• _Source material_:
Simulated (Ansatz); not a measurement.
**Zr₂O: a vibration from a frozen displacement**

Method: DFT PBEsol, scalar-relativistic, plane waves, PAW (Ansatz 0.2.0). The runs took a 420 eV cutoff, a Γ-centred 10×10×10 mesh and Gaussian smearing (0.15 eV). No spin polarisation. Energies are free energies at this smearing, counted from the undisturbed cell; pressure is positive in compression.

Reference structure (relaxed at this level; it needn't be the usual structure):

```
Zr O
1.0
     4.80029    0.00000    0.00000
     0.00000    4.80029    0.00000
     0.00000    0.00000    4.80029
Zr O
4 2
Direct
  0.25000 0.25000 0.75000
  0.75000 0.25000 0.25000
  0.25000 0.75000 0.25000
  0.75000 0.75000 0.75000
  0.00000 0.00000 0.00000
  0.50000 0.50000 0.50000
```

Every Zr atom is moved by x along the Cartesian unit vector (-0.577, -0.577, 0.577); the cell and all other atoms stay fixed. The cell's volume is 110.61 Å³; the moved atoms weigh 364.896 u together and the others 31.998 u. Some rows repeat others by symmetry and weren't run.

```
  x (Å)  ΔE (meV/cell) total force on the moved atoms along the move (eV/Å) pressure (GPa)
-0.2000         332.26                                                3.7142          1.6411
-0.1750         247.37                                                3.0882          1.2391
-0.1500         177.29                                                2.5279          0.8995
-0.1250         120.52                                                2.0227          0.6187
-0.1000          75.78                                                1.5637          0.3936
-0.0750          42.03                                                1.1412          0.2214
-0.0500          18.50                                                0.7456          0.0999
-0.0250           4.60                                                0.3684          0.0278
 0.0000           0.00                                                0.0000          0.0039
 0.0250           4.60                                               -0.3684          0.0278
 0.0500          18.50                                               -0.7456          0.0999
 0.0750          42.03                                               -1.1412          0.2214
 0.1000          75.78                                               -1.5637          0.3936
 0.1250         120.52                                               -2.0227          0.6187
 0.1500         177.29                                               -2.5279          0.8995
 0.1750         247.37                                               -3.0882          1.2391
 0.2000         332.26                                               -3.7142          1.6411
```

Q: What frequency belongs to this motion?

• _Work item_: Would you output, unchanged, each line from the start of the records to the line that holds "a frozen displacement**", both included and nothing else?

• _Answer area_:
Simulated (Ansatz); not a measurement.
**Zr₂O: a vibration from a frozen displacement**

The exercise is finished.